▶ Requirement:
Only those lines running from the start of the listing below through the line that holds "- cost: 2 runs, 7.1" are to be written out, exactly and in full.

---+---

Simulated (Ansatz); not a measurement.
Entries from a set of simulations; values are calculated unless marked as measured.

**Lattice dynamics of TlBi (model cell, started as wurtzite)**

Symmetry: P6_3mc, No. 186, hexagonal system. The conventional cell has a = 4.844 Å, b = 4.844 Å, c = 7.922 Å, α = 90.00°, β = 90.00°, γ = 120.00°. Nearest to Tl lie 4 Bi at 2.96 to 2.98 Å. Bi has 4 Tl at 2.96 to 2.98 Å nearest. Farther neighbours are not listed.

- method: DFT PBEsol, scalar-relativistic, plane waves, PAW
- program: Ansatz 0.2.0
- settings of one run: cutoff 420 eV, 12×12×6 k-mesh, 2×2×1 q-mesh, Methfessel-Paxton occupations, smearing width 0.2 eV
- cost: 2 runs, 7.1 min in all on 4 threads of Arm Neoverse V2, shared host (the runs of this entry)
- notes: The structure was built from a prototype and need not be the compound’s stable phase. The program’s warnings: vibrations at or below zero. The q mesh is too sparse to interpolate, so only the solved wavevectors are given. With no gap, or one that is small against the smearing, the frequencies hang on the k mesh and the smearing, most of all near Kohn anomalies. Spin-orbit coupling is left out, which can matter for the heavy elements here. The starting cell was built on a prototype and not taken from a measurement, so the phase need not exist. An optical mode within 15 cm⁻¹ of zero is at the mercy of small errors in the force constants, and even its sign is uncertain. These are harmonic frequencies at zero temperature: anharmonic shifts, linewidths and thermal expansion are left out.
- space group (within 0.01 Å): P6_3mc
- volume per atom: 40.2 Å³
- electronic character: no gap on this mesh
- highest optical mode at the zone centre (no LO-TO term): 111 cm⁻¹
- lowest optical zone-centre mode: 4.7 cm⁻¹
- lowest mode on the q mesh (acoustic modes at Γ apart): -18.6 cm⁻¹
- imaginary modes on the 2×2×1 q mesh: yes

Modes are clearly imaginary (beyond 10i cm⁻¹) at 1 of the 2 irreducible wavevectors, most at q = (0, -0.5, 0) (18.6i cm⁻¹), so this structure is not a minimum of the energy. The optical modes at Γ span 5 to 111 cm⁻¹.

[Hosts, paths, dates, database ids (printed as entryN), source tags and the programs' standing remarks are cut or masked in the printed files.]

---+---

▶ Exercise result:
Simulated (Ansatz); not a measurement.
Entries from a set of simulations; values are calculated unless marked as measured.

**Lattice dynamics of TlBi (model cell, started as wurtzite)**

Symmetry: P6_3mc, No. 186, hexagonal system. The conventional cell has a = 4.844 Å, b = 4.844 Å, c = 7.922 Å, α = 90.00°, β = 90.00°, γ = 120.00°. Nearest to Tl lie 4 Bi at 2.96 to 2.98 Å. Bi has 4 Tl at 2.96 to 2.98 Å nearest. Farther neighbours are not listed.

- method: DFT PBEsol, scalar-relativistic, plane waves, PAW
- program: Ansatz 0.2.0
- settings of one run: cutoff 420 eV, 12×12×6 k-mesh, 2×2×1 q-mesh, Methfessel-Paxton occupations, smearing width 0.2 eV
- cost: 2 runs, 7.1 min in all on 4 threads of Arm Neoverse V2, shared host (the runs of this entry)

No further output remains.